[INFORMATION SHOWN — start]
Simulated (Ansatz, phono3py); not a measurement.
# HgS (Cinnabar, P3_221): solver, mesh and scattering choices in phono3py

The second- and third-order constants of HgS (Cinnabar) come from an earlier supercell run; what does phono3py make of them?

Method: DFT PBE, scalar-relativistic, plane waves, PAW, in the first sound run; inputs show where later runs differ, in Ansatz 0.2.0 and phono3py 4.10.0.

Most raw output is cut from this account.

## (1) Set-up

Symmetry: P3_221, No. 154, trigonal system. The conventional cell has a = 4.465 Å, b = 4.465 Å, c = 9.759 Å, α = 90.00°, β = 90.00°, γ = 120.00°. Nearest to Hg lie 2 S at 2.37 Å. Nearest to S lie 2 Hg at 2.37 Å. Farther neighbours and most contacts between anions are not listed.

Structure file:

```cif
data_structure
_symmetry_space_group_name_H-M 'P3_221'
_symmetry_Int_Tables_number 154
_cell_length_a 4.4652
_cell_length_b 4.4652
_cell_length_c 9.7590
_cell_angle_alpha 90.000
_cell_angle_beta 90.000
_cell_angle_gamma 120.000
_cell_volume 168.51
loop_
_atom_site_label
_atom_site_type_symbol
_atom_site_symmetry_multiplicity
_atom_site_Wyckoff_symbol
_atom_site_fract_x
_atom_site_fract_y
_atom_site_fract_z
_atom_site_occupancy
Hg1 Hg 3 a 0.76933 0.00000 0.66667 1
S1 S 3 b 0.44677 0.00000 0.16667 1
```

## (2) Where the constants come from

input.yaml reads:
[INFORMATION SHOWN — finish]

- [TASK ITEM] Look above and return each line of the records exactly, from the very first through the line with "## (2) Where the constants come from", both included.

- [TASK RESULT]
Simulated (Ansatz, phono3py); not a measurement.
# HgS (Cinnabar, P3_221): solver, mesh and scattering choices in phono3py

The second- and third-order constants of HgS (Cinnabar) come from an earlier supercell run; what does phono3py make of them?

Method: DFT PBE, scalar-relativistic, plane waves, PAW, in the first sound run; inputs show where later runs differ, in Ansatz 0.2.0 and phono3py 4.10.0.

Most raw output is cut from this account.

## (1) Set-up

Symmetry: P3_221, No. 154, trigonal system. The conventional cell has a = 4.465 Å, b = 4.465 Å, c = 9.759 Å, α = 90.00°, β = 90.00°, γ = 120.00°. Nearest to Hg lie 2 S at 2.37 Å. Nearest to S lie 2 Hg at 2.37 Å. Farther neighbours and most contacts between anions are not listed.

Structure file:

```cif
data_structure
_symmetry_space_group_name_H-M 'P3_221'
_symmetry_Int_Tables_number 154
_cell_length_a 4.4652
_cell_length_b 4.4652
_cell_length_c 9.7590
_cell_angle_alpha 90.000
_cell_angle_beta 90.000
_cell_angle_gamma 120.000
_cell_volume 168.51
loop_
_atom_site_label
_atom_site_type_symbol
_atom_site_symmetry_multiplicity
_atom_site_Wyckoff_symbol
_atom_site_fract_x
_atom_site_fract_y
_atom_site_fract_z
_atom_site_occupancy
Hg1 Hg 3 a 0.76933 0.00000 0.66667 1
S1 S 3 b 0.44677 0.00000 0.16667 1
```

## (2) Where the constants come from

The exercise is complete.